### Excerpted records
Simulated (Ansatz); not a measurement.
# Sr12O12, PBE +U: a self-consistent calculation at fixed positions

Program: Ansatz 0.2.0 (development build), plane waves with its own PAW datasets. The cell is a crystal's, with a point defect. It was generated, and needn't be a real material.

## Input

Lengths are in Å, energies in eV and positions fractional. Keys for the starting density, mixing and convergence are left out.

### Work request
Each record needs to be given again exactly.

### Solution
Simulated (Ansatz); not a measurement.
# Sr12O12, PBE +U: a self-consistent calculation at fixed positions

Program: Ansatz 0.2.0 (development build), plane waves with its own PAW datasets. The cell is a crystal's, with a point defect. It was generated, and needn't be a real material.

## Input

Lengths are in Å, energies in eV and positions fractional. Keys for the starting density, mixing and convergence are left out.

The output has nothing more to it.